• **TASK ITEM**: Set down the records that follow in full and without changes.

• **SUPPLIED DATA**:
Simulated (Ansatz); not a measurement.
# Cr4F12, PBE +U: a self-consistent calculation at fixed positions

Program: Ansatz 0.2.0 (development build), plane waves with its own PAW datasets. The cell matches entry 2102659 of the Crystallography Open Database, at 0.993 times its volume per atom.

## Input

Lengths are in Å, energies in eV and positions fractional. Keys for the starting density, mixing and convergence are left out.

• **TASK OUTPUT**:
Simulated (Ansatz); not a measurement.
# Cr4F12, PBE +U: a self-consistent calculation at fixed positions

Program: Ansatz 0.2.0 (development build), plane waves with its own PAW datasets. The cell matches entry 2102659 of the Crystallography Open Database, at 0.993 times its volume per atom.

## Input

Lengths are in Å, energies in eV and positions fractional. Keys for the starting density, mixing and convergence are left out.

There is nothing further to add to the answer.